(Records provided):
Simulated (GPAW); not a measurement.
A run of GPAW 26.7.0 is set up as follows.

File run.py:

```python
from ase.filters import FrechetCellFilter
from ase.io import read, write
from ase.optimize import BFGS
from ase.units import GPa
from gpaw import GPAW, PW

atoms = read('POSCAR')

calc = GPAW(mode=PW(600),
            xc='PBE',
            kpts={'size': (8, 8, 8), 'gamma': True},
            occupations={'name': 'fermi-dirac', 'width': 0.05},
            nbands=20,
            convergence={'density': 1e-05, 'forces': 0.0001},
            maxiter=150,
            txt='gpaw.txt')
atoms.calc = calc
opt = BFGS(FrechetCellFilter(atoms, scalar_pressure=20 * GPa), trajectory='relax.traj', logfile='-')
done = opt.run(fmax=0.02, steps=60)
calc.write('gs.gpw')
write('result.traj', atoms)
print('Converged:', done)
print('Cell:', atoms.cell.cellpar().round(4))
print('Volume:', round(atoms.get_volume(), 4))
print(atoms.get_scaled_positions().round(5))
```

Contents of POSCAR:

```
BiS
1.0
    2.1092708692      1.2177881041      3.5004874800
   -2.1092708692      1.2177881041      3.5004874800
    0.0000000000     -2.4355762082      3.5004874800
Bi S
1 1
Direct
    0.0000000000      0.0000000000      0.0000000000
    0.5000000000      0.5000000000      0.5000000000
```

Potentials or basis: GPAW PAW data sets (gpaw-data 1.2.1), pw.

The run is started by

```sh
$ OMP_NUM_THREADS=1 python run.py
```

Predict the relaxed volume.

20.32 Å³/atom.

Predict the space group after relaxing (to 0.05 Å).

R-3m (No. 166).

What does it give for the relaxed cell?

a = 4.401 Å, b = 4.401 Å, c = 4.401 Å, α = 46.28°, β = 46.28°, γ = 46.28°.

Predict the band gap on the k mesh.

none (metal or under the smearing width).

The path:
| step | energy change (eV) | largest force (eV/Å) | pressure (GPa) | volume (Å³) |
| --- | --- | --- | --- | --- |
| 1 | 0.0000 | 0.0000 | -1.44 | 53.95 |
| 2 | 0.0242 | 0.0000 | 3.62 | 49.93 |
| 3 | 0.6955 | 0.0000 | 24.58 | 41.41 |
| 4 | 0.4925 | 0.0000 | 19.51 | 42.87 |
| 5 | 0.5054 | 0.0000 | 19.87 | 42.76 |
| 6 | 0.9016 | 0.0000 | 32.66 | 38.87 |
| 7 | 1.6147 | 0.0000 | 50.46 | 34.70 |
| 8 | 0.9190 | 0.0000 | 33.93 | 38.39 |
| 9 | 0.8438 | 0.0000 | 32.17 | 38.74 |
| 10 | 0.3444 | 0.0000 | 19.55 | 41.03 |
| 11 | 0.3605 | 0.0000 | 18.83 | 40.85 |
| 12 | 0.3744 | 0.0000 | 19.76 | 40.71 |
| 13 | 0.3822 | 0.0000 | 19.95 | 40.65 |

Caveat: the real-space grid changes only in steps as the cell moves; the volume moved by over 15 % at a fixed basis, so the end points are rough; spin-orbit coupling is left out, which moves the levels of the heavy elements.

(Work item): Set down each line of the material verbatim, from the first line through the line that contains "20.32 Å³/atom.".

(Your solution):
Simulated (GPAW); not a measurement.
A run of GPAW 26.7.0 is set up as follows.

File run.py:

```python
from ase.filters import FrechetCellFilter
from ase.io import read, write
from ase.optimize import BFGS
from ase.units import GPa
from gpaw import GPAW, PW

atoms = read('POSCAR')

calc = GPAW(mode=PW(600),
            xc='PBE',
            kpts={'size': (8, 8, 8), 'gamma': True},
            occupations={'name': 'fermi-dirac', 'width': 0.05},
            nbands=20,
            convergence={'density': 1e-05, 'forces': 0.0001},
            maxiter=150,
            txt='gpaw.txt')
atoms.calc = calc
opt = BFGS(FrechetCellFilter(atoms, scalar_pressure=20 * GPa), trajectory='relax.traj', logfile='-')
done = opt.run(fmax=0.02, steps=60)
calc.write('gs.gpw')
write('result.traj', atoms)
print('Converged:', done)
print('Cell:', atoms.cell.cellpar().round(4))
print('Volume:', round(atoms.get_volume(), 4))
print(atoms.get_scaled_positions().round(5))
```

Contents of POSCAR:

```
BiS
1.0
    2.1092708692      1.2177881041      3.5004874800
   -2.1092708692      1.2177881041      3.5004874800
    0.0000000000     -2.4355762082      3.5004874800
Bi S
1 1
Direct
    0.0000000000      0.0000000000      0.0000000000
    0.5000000000      0.5000000000      0.5000000000
```

Potentials or basis: GPAW PAW data sets (gpaw-data 1.2.1), pw.

The run is started by

```sh
$ OMP_NUM_THREADS=1 python run.py
```

Predict the relaxed volume.

20.32 Å³/atom.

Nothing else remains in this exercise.